- **Data extracts**:
━━━━━━

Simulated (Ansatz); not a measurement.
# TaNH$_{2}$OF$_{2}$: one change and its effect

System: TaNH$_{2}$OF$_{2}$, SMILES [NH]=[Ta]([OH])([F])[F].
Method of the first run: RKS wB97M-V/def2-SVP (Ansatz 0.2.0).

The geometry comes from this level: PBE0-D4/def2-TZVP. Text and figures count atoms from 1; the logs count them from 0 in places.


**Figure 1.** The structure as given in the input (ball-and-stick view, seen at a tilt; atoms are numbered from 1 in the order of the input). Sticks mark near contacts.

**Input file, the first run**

━━━━━━

- **Work task**: All entries above are to be reproduced exactly.

- **Task solution**:
Simulated (Ansatz); not a measurement.
# TaNH$_{2}$OF$_{2}$: one change and its effect

System: TaNH$_{2}$OF$_{2}$, SMILES [NH]=[Ta]([OH])([F])[F].
Method of the first run: RKS wB97M-V/def2-SVP (Ansatz 0.2.0).

The geometry comes from this level: PBE0-D4/def2-TZVP. Text and figures count atoms from 1; the logs count them from 0 in places.


**Figure 1.** The structure as given in the input (ball-and-stick view, seen at a tilt; atoms are numbered from 1 in the order of the input). Sticks mark near contacts.

**Input file, the first run**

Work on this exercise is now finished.